### Information supplied
· · · ·

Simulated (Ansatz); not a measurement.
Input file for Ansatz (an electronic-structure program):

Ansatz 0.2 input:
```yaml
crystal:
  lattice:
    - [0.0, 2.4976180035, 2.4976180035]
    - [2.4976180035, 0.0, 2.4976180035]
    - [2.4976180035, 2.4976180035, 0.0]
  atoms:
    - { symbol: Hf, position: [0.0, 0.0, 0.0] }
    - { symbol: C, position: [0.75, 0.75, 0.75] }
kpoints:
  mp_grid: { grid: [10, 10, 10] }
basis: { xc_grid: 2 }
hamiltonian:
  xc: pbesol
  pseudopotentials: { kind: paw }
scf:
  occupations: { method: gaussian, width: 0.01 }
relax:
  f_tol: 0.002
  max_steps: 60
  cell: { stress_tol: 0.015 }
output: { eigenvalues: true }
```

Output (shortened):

· · · ·

### Activity
Restate the listing in full, word for word.

### Solution
Simulated (Ansatz); not a measurement.
Input file for Ansatz (an electronic-structure program):

Ansatz 0.2 input:
```yaml
crystal:
  lattice:
    - [0.0, 2.4976180035, 2.4976180035]
    - [2.4976180035, 0.0, 2.4976180035]
    - [2.4976180035, 2.4976180035, 0.0]
  atoms:
    - { symbol: Hf, position: [0.0, 0.0, 0.0] }
    - { symbol: C, position: [0.75, 0.75, 0.75] }
kpoints:
  mp_grid: { grid: [10, 10, 10] }
basis: { xc_grid: 2 }
hamiltonian:
  xc: pbesol
  pseudopotentials: { kind: paw }
scf:
  occupations: { method: gaussian, width: 0.01 }
relax:
  f_tol: 0.002
  max_steps: 60
  cell: { stress_tol: 0.015 }
output: { eigenvalues: true }
```

Output (shortened):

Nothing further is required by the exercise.